> **Work task**: Please retype the whole listing so that it matches the original exactly.

[[ Extracted information, beginning ]]
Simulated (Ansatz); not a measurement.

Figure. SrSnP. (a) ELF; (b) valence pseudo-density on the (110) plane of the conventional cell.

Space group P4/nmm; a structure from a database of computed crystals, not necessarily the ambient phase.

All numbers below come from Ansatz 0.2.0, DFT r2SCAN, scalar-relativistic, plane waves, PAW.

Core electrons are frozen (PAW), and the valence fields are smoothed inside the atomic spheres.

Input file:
[[ Extracted information, end ]]

> **Reply**:
Simulated (Ansatz); not a measurement.

Figure. SrSnP. (a) ELF; (b) valence pseudo-density on the (110) plane of the conventional cell.

Space group P4/nmm; a structure from a database of computed crystals, not necessarily the ambient phase.

All numbers below come from Ansatz 0.2.0, DFT r2SCAN, scalar-relativistic, plane waves, PAW.

Core electrons are frozen (PAW), and the valence fields are smoothed inside the atomic spheres.

Input file:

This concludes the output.